Provided records:
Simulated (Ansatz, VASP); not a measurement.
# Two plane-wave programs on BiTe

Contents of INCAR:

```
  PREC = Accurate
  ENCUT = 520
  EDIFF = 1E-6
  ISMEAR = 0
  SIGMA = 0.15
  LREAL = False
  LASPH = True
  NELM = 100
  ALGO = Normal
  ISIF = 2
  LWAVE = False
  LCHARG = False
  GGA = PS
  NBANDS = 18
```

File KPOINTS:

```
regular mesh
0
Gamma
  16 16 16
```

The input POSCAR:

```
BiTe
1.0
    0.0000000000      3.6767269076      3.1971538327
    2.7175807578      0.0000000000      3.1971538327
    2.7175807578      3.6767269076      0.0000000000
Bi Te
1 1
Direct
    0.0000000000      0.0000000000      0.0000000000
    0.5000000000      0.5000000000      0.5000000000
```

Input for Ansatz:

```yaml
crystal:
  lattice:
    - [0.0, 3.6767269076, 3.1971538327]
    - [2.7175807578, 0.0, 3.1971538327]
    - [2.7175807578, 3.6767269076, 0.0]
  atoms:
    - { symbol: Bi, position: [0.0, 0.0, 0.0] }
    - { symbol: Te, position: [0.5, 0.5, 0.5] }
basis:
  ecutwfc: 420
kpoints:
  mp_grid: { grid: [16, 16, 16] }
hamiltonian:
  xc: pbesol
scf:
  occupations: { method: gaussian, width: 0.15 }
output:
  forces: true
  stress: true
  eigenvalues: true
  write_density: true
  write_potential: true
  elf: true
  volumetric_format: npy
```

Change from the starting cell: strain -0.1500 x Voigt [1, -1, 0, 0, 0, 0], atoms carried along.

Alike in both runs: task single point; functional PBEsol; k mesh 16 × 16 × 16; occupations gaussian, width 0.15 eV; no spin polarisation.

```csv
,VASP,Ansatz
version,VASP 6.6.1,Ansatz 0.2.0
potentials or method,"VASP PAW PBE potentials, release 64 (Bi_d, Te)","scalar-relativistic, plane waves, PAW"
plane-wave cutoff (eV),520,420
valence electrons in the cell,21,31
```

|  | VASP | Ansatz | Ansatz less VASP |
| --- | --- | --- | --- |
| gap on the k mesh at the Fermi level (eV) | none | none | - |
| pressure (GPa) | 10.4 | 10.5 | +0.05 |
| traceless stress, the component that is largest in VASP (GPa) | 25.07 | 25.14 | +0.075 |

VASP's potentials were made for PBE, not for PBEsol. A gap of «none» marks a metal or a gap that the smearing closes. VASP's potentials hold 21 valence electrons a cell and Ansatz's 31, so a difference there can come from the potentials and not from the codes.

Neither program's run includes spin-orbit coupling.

Work task: Beginning with the line above that contains "25.14 | +0.075 |", copy each line exactly up to and including the line that contains "VASP's potentials were", and go no further.

Exercise solution:
| traceless stress, the component that is largest in VASP (GPa) | 25.07 | 25.14 | +0.075 |

VASP's potentials were made for PBE, not for PBEsol. A gap of «none» marks a metal or a gap that the smearing closes. VASP's potentials hold 21 valence electrons a cell and Ansatz's 31, so a difference there can come from the potentials and not from the codes.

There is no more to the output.